_Assignment_
Reproduce exactly the lines from the top of the records below through the line holding "- Energy extrapolated".

_Entries supplied_
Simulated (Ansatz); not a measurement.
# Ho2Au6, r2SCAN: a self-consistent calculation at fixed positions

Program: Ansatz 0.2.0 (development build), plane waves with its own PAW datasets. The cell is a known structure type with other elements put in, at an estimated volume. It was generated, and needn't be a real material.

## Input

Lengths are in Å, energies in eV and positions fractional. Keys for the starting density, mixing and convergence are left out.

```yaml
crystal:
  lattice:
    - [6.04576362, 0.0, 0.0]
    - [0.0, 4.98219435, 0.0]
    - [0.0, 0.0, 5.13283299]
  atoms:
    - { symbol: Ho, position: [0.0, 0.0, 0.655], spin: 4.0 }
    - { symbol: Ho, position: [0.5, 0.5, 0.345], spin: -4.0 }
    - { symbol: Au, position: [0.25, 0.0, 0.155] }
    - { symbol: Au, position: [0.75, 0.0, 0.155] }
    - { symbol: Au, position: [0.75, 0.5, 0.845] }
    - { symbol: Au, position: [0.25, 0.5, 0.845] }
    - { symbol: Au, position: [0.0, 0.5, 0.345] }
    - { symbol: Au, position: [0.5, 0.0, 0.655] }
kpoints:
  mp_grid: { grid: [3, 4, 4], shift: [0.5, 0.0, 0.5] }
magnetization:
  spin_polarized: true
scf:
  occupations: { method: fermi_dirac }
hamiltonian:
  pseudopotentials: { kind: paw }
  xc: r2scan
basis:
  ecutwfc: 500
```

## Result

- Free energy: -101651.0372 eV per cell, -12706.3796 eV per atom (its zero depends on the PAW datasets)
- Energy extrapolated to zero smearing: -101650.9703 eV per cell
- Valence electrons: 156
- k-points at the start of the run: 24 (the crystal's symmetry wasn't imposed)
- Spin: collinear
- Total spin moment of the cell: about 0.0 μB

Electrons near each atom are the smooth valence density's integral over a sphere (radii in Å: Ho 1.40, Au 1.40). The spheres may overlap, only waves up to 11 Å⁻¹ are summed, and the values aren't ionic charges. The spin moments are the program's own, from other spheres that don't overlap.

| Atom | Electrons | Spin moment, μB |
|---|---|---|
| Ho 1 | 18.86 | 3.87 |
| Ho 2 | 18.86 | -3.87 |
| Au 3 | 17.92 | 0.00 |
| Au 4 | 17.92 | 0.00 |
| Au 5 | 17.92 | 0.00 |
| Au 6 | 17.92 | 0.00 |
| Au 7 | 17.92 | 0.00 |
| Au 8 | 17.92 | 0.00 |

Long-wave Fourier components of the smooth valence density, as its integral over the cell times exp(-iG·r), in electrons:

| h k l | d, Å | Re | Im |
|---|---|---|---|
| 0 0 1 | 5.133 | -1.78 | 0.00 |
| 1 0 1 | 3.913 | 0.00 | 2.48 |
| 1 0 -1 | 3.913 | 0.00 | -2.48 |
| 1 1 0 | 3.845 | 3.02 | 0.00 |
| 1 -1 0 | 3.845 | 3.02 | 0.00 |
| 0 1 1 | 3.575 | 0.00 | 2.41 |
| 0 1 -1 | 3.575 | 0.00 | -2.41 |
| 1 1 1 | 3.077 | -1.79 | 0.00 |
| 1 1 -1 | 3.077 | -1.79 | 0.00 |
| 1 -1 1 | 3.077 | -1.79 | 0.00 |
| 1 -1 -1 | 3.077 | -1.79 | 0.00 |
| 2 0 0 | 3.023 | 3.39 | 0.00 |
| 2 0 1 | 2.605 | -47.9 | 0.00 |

_Exercise answer_
Simulated (Ansatz); not a measurement.
# Ho2Au6, r2SCAN: a self-consistent calculation at fixed positions

Program: Ansatz 0.2.0 (development build), plane waves with its own PAW datasets. The cell is a known structure type with other elements put in, at an estimated volume. It was generated, and needn't be a real material.

## Input

Lengths are in Å, energies in eV and positions fractional. Keys for the starting density, mixing and convergence are left out.

```yaml
crystal:
  lattice:
    - [6.04576362, 0.0, 0.0]
    - [0.0, 4.98219435, 0.0]
    - [0.0, 0.0, 5.13283299]
  atoms:
    - { symbol: Ho, position: [0.0, 0.0, 0.655], spin: 4.0 }
    - { symbol: Ho, position: [0.5, 0.5, 0.345], spin: -4.0 }
    - { symbol: Au, position: [0.25, 0.0, 0.155] }
    - { symbol: Au, position: [0.75, 0.0, 0.155] }
    - { symbol: Au, position: [0.75, 0.5, 0.845] }
    - { symbol: Au, position: [0.25, 0.5, 0.845] }
    - { symbol: Au, position: [0.0, 0.5, 0.345] }
    - { symbol: Au, position: [0.5, 0.0, 0.655] }
kpoints:
  mp_grid: { grid: [3, 4, 4], shift: [0.5, 0.0, 0.5] }
magnetization:
  spin_polarized: true
scf:
  occupations: { method: fermi_dirac }
hamiltonian:
  pseudopotentials: { kind: paw }
  xc: r2scan
basis:
  ecutwfc: 500
```

## Result

- Free energy: -101651.0372 eV per cell, -12706.3796 eV per atom (its zero depends on the PAW datasets)
- Energy extrapolated to zero smearing: -101650.9703 eV per cell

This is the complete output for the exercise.